Assignment - When you answer, copy every line of the listing below exactly.

Entries shown -
========================================
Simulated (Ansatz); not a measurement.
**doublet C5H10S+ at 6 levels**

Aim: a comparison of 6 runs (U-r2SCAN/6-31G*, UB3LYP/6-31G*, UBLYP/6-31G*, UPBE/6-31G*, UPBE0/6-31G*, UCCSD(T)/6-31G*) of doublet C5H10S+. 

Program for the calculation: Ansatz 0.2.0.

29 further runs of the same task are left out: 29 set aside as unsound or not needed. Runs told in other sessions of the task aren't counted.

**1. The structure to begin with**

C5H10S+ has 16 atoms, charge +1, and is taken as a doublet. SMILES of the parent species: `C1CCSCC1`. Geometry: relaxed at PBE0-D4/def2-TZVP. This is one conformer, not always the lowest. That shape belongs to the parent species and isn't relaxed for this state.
========================================

Your response -
Simulated (Ansatz); not a measurement.
**doublet C5H10S+ at 6 levels**

Aim: a comparison of 6 runs (U-r2SCAN/6-31G*, UB3LYP/6-31G*, UBLYP/6-31G*, UPBE/6-31G*, UPBE0/6-31G*, UCCSD(T)/6-31G*) of doublet C5H10S+. 

Program for the calculation: Ansatz 0.2.0.

29 further runs of the same task are left out: 29 set aside as unsound or not needed. Runs told in other sessions of the task aren't counted.

**1. The structure to begin with**

C5H10S+ has 16 atoms, charge +1, and is taken as a doublet. SMILES of the parent species: `C1CCSCC1`. Geometry: relaxed at PBE0-D4/def2-TZVP. This is one conformer, not always the lowest. That shape belongs to the parent species and isn't relaxed for this state.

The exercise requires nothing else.